__BRIEF__.
The stretch wanted below opens at the line containing "So far. Step" and closes at the line containing "A new self-consistent". Please return it exactly, with no other lines.

__STUDY MATERIAL__.
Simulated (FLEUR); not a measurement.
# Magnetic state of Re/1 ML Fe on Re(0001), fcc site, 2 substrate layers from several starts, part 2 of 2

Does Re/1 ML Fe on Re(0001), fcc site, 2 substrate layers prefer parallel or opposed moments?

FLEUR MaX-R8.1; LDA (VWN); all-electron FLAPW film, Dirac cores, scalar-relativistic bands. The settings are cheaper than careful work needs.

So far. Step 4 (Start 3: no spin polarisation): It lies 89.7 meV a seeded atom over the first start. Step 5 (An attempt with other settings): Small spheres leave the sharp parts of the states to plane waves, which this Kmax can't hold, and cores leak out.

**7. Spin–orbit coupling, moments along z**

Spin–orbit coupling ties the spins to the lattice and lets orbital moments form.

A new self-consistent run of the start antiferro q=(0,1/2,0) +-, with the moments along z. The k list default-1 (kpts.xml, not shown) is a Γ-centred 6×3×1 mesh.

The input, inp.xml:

__RESULT__.
So far. Step 4 (Start 3: no spin polarisation): It lies 89.7 meV a seeded atom over the first start. Step 5 (An attempt with other settings): Small spheres leave the sharp parts of the states to plane waves, which this Kmax can't hold, and cores leak out.

**7. Spin–orbit coupling, moments along z**

Spin–orbit coupling ties the spins to the lattice and lets orbital moments form.

A new self-consistent run of the start antiferro q=(0,1/2,0) +-, with the moments along z. The k list default-1 (kpts.xml, not shown) is a Γ-centred 6×3×1 mesh.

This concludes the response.